⁂

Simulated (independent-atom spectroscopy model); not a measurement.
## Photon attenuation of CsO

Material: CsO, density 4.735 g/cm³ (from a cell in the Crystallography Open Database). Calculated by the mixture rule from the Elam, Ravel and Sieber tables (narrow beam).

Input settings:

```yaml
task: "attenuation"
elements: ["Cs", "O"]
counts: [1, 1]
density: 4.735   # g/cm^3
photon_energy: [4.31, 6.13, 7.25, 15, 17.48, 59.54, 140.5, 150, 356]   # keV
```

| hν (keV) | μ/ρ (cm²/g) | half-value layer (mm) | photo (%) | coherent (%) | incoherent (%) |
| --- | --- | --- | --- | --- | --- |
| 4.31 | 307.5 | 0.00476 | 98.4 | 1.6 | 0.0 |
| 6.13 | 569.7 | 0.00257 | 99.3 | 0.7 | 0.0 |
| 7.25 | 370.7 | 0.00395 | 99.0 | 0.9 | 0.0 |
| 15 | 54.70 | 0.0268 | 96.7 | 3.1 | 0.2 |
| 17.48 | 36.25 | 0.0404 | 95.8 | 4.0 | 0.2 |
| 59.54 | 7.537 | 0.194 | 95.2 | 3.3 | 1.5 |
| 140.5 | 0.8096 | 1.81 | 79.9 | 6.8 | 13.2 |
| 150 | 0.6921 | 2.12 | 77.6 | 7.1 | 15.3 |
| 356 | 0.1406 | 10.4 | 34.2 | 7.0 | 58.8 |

⁂

Work order:
Return the entries above unchanged, starting at the first line and stopping after the line with "7.1 | 15.3 |".

Response area:
Simulated (independent-atom spectroscopy model); not a measurement.
## Photon attenuation of CsO

Material: CsO, density 4.735 g/cm³ (from a cell in the Crystallography Open Database). Calculated by the mixture rule from the Elam, Ravel and Sieber tables (narrow beam).

Input settings:

```yaml
task: "attenuation"
elements: ["Cs", "O"]
counts: [1, 1]
density: 4.735   # g/cm^3
photon_energy: [4.31, 6.13, 7.25, 15, 17.48, 59.54, 140.5, 150, 356]   # keV
```

| hν (keV) | μ/ρ (cm²/g) | half-value layer (mm) | photo (%) | coherent (%) | incoherent (%) |
| --- | --- | --- | --- | --- | --- |
| 4.31 | 307.5 | 0.00476 | 98.4 | 1.6 | 0.0 |
| 6.13 | 569.7 | 0.00257 | 99.3 | 0.7 | 0.0 |
| 7.25 | 370.7 | 0.00395 | 99.0 | 0.9 | 0.0 |
| 15 | 54.70 | 0.0268 | 96.7 | 3.1 | 0.2 |
| 17.48 | 36.25 | 0.0404 | 95.8 | 4.0 | 0.2 |
| 59.54 | 7.537 | 0.194 | 95.2 | 3.3 | 1.5 |
| 140.5 | 0.8096 | 1.81 | 79.9 | 6.8 | 13.2 |
| 150 | 0.6921 | 2.12 | 77.6 | 7.1 | 15.3 |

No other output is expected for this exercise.